→ **Task item**: The records come next. Copy all of them exactly.

*** Block opens ***
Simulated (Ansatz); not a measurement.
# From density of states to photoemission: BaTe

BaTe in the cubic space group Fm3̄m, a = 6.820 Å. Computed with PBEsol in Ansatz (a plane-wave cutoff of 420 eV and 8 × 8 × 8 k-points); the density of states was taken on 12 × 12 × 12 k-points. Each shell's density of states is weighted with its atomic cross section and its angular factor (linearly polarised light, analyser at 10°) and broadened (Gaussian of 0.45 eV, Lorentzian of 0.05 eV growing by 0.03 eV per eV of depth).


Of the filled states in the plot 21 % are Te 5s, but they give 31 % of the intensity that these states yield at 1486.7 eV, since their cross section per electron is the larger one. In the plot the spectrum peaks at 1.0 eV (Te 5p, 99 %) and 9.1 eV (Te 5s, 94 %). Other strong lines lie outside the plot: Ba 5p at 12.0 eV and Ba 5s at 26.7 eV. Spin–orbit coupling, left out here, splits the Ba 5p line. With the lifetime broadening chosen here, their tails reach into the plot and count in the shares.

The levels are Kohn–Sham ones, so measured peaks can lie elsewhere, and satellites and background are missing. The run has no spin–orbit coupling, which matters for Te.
*** Block closes ***

→ **Problem solution**:
Simulated (Ansatz); not a measurement.
# From density of states to photoemission: BaTe

BaTe in the cubic space group Fm3̄m, a = 6.820 Å. Computed with PBEsol in Ansatz (a plane-wave cutoff of 420 eV and 8 × 8 × 8 k-points); the density of states was taken on 12 × 12 × 12 k-points. Each shell's density of states is weighted with its atomic cross section and its angular factor (linearly polarised light, analyser at 10°) and broadened (Gaussian of 0.45 eV, Lorentzian of 0.05 eV growing by 0.03 eV per eV of depth).


Of the filled states in the plot 21 % are Te 5s, but they give 31 % of the intensity that these states yield at 1486.7 eV, since their cross section per electron is the larger one. In the plot the spectrum peaks at 1.0 eV (Te 5p, 99 %) and 9.1 eV (Te 5s, 94 %). Other strong lines lie outside the plot: Ba 5p at 12.0 eV and Ba 5s at 26.7 eV. Spin–orbit coupling, left out here, splits the Ba 5p line. With the lifetime broadening chosen here, their tails reach into the plot and count in the shares.

The levels are Kohn–Sham ones, so measured peaks can lie elsewhere, and satellites and background are missing. The run has no spin–orbit coupling, which matters for Te.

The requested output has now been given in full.